Source material »
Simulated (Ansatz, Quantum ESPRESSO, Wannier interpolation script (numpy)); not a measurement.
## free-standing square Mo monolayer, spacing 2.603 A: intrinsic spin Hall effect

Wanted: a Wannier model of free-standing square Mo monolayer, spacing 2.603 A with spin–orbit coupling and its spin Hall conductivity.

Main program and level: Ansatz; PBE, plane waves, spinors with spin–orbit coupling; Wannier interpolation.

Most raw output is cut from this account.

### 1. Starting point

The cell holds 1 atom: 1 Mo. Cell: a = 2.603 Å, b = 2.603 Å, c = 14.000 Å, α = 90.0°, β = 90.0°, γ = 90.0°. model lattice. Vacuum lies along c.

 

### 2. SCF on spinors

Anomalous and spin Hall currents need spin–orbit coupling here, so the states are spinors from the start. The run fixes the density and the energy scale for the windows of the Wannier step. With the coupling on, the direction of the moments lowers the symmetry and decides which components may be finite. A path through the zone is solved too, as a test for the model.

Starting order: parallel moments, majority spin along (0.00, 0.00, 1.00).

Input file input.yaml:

Work order » The listing above holds a line with "## free-standing square" and a line with "### 2. SCF on spinors". Print the stretch from the first through the second, exactly and alone.

Worked solution »
## free-standing square Mo monolayer, spacing 2.603 A: intrinsic spin Hall effect

Wanted: a Wannier model of free-standing square Mo monolayer, spacing 2.603 A with spin–orbit coupling and its spin Hall conductivity.

Main program and level: Ansatz; PBE, plane waves, spinors with spin–orbit coupling; Wannier interpolation.

Most raw output is cut from this account.

### 1. Starting point

The cell holds 1 atom: 1 Mo. Cell: a = 2.603 Å, b = 2.603 Å, c = 14.000 Å, α = 90.0°, β = 90.0°, γ = 90.0°. model lattice. Vacuum lies along c.

 

### 2. SCF on spinors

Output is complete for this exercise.